Among the entries below, take the line with "A geometry optimisation, step by step." and the line with "Bonds: F1–C2, C2–C3", and output them and every line between them exactly, with nothing else.

INFORMATION SHOWN >>
--*--

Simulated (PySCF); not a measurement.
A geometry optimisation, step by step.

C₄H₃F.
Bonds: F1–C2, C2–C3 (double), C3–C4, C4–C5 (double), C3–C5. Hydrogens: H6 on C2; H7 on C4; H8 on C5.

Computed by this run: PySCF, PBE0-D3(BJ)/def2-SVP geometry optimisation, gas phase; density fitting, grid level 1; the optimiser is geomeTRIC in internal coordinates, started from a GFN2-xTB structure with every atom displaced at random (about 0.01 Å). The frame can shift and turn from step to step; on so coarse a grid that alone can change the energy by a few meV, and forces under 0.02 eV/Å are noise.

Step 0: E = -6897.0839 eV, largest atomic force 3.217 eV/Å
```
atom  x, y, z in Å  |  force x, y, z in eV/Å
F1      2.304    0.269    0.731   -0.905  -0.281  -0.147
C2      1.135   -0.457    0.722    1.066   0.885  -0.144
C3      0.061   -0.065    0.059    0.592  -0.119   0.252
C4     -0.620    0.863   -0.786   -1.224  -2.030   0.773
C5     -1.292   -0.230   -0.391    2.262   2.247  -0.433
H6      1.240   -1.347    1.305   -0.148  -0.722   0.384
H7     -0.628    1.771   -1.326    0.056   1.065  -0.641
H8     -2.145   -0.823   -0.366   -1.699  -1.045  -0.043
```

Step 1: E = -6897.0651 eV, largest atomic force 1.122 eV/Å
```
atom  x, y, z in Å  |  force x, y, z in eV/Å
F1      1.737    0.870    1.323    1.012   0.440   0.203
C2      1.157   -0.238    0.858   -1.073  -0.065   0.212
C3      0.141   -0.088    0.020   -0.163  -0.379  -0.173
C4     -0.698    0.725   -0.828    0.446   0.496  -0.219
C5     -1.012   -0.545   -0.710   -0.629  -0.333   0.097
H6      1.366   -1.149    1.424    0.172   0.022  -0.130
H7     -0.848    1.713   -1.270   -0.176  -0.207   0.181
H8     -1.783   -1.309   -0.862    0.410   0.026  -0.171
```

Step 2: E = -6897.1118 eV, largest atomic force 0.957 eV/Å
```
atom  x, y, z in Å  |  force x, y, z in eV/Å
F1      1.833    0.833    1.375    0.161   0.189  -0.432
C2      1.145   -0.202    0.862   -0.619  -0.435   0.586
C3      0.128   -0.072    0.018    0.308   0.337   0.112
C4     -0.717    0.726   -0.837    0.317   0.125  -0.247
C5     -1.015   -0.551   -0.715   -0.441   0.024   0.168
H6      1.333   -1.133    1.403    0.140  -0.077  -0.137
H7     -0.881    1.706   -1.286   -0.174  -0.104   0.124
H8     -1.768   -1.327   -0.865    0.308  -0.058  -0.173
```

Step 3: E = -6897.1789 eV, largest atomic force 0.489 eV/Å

--*--

YOUR RESPONSE >>
A geometry optimisation, step by step.

C₄H₃F.
Bonds: F1–C2, C2–C3 (double), C3–C4, C4–C5 (double), C3–C5. Hydrogens: H6 on C2; H7 on C4; H8 on C5.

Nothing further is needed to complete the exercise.